===============

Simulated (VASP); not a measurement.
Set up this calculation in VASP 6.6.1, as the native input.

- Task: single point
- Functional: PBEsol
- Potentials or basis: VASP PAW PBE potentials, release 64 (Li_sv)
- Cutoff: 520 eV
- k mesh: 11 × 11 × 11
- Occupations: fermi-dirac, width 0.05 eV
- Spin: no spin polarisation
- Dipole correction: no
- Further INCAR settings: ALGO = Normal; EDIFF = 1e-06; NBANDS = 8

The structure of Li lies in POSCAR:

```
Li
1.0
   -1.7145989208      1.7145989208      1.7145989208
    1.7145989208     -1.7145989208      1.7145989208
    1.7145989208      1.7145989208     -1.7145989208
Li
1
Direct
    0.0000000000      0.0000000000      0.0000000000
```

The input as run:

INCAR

===============

* **ACTION ITEM**
Repeat every entry exactly as written above.

* **SOLUTION**
Simulated (VASP); not a measurement.
Set up this calculation in VASP 6.6.1, as the native input.

- Task: single point
- Functional: PBEsol
- Potentials or basis: VASP PAW PBE potentials, release 64 (Li_sv)
- Cutoff: 520 eV
- k mesh: 11 × 11 × 11
- Occupations: fermi-dirac, width 0.05 eV
- Spin: no spin polarisation
- Dipole correction: no
- Further INCAR settings: ALGO = Normal; EDIFF = 1e-06; NBANDS = 8

The structure of Li lies in POSCAR:

```
Li
1.0
   -1.7145989208      1.7145989208      1.7145989208
    1.7145989208     -1.7145989208      1.7145989208
    1.7145989208      1.7145989208     -1.7145989208
Li
1
Direct
    0.0000000000      0.0000000000      0.0000000000
```

The input as run:

INCAR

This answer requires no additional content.